#### Brief
The entries below contain a line with "10 | 0.25 |" and a line with "165 | 0.02 |". Quote exactly those two lines and all lines between them.

#### The data
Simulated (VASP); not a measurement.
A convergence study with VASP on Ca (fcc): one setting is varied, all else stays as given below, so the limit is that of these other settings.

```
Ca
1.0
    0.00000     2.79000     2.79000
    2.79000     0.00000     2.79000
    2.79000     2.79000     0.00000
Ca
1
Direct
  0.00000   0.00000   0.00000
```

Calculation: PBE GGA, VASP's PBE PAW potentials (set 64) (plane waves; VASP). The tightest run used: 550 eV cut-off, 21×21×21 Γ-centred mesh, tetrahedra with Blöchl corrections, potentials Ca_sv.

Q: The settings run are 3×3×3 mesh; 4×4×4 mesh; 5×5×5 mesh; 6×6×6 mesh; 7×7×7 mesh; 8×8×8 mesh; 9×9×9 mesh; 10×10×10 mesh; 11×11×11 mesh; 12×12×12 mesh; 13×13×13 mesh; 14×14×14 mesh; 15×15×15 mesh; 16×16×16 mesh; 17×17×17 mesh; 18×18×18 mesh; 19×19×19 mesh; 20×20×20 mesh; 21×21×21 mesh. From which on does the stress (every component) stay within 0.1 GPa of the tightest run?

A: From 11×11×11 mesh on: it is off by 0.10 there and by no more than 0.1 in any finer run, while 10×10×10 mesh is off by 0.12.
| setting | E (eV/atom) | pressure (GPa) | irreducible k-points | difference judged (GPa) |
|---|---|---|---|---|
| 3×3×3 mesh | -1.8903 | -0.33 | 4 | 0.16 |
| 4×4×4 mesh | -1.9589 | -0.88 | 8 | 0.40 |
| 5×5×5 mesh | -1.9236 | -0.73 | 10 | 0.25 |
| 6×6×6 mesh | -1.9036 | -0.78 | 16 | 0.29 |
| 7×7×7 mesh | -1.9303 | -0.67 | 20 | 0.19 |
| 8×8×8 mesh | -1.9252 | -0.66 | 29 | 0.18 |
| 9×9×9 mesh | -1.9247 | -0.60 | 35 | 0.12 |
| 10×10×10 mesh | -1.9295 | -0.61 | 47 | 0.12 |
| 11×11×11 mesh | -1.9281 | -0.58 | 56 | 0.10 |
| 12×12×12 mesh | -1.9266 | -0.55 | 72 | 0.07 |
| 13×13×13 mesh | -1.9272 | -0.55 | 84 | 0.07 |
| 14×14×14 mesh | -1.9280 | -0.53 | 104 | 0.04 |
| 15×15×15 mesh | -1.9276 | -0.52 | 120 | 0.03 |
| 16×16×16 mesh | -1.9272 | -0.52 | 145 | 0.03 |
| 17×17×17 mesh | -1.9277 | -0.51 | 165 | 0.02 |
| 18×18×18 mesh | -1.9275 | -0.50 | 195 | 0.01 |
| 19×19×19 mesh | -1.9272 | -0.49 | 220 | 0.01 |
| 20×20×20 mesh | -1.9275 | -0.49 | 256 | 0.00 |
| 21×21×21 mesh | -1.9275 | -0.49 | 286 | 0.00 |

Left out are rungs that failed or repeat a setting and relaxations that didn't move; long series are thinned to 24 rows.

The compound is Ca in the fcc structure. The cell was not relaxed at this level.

#### Result
| 5×5×5 mesh | -1.9236 | -0.73 | 10 | 0.25 |
| 6×6×6 mesh | -1.9036 | -0.78 | 16 | 0.29 |
| 7×7×7 mesh | -1.9303 | -0.67 | 20 | 0.19 |
| 8×8×8 mesh | -1.9252 | -0.66 | 29 | 0.18 |
| 9×9×9 mesh | -1.9247 | -0.60 | 35 | 0.12 |
| 10×10×10 mesh | -1.9295 | -0.61 | 47 | 0.12 |
| 11×11×11 mesh | -1.9281 | -0.58 | 56 | 0.10 |
| 12×12×12 mesh | -1.9266 | -0.55 | 72 | 0.07 |
| 13×13×13 mesh | -1.9272 | -0.55 | 84 | 0.07 |
| 14×14×14 mesh | -1.9280 | -0.53 | 104 | 0.04 |
| 15×15×15 mesh | -1.9276 | -0.52 | 120 | 0.03 |
| 16×16×16 mesh | -1.9272 | -0.52 | 145 | 0.03 |
| 17×17×17 mesh | -1.9277 | -0.51 | 165 | 0.02 |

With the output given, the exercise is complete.